#### GIVEN RECORDS:
■ ■ ■ ■

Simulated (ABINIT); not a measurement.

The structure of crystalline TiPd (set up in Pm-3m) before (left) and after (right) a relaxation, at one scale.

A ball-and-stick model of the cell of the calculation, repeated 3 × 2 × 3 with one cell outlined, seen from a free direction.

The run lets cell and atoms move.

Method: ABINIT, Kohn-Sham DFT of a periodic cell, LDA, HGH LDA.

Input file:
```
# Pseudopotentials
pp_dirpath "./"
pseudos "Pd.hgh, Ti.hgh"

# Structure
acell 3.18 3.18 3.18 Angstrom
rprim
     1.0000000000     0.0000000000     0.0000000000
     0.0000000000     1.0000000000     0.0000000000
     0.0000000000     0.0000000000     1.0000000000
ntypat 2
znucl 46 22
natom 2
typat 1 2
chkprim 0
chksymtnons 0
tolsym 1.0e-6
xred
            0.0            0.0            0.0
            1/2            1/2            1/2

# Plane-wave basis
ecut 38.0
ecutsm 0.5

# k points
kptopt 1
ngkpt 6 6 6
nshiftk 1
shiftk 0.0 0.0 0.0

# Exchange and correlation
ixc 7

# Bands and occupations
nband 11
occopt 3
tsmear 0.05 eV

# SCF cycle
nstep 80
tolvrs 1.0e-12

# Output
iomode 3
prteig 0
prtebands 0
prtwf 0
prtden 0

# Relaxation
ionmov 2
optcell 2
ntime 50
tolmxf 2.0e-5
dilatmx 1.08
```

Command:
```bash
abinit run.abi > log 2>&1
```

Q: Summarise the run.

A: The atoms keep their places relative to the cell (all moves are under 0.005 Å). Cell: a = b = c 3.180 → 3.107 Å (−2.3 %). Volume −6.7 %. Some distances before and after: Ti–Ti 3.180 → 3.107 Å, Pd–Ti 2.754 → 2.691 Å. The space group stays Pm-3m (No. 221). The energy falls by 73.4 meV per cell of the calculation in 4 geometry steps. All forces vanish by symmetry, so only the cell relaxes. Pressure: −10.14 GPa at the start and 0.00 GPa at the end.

■ ■ ■ ■

#### WORK ORDER:
Please output exactly the lines between the one holding "Method: ABINIT, Kohn-Sham" and the one holding "Q: Summarise the run." in the records above, inclusive, and nothing more.

#### EXERCISE SOLUTION:
Method: ABINIT, Kohn-Sham DFT of a periodic cell, LDA, HGH LDA.

Input file:
```
# Pseudopotentials
pp_dirpath "./"
pseudos "Pd.hgh, Ti.hgh"

# Structure
acell 3.18 3.18 3.18 Angstrom
rprim
     1.0000000000     0.0000000000     0.0000000000
     0.0000000000     1.0000000000     0.0000000000
     0.0000000000     0.0000000000     1.0000000000
ntypat 2
znucl 46 22
natom 2
typat 1 2
chkprim 0
chksymtnons 0
tolsym 1.0e-6
xred
            0.0            0.0            0.0
            1/2            1/2            1/2

# Plane-wave basis
ecut 38.0
ecutsm 0.5

# k points
kptopt 1
ngkpt 6 6 6
nshiftk 1
shiftk 0.0 0.0 0.0

# Exchange and correlation
ixc 7

# Bands and occupations
nband 11
occopt 3
tsmear 0.05 eV

# SCF cycle
nstep 80
tolvrs 1.0e-12

# Output
iomode 3
prteig 0
prtebands 0
prtwf 0
prtden 0

# Relaxation
ionmov 2
optcell 2
ntime 50
tolmxf 2.0e-5
dilatmx 1.08
```

Command:
```bash
abinit run.abi > log 2>&1
```

Q: Summarise the run.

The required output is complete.